→ PROVIDED INFORMATION
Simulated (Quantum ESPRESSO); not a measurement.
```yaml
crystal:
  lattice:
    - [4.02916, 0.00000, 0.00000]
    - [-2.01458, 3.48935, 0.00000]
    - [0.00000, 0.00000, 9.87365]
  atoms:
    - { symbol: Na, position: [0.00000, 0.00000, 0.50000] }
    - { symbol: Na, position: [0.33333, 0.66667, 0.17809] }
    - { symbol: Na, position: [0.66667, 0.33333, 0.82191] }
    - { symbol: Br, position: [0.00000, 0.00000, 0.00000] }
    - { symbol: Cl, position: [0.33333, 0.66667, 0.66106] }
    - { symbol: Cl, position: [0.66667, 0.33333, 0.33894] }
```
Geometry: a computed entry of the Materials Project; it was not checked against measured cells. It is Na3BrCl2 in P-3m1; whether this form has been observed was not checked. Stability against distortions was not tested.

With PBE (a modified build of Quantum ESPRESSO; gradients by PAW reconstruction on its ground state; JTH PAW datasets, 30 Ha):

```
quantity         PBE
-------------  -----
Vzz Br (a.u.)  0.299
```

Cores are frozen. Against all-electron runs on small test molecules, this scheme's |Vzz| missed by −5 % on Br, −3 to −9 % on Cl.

→ ASSIGNMENT
Up to and including the line that contains "Geometry: a computed", restate word for word every line of the entries, starting from the first.

→ TASK SOLUTION
Simulated (Quantum ESPRESSO); not a measurement.
```yaml
crystal:
  lattice:
    - [4.02916, 0.00000, 0.00000]
    - [-2.01458, 3.48935, 0.00000]
    - [0.00000, 0.00000, 9.87365]
  atoms:
    - { symbol: Na, position: [0.00000, 0.00000, 0.50000] }
    - { symbol: Na, position: [0.33333, 0.66667, 0.17809] }
    - { symbol: Na, position: [0.66667, 0.33333, 0.82191] }
    - { symbol: Br, position: [0.00000, 0.00000, 0.00000] }
    - { symbol: Cl, position: [0.33333, 0.66667, 0.66106] }
    - { symbol: Cl, position: [0.66667, 0.33333, 0.33894] }
```
Geometry: a computed entry of the Materials Project; it was not checked against measured cells. It is Na3BrCl2 in P-3m1; whether this form has been observed was not checked. Stability against distortions was not tested.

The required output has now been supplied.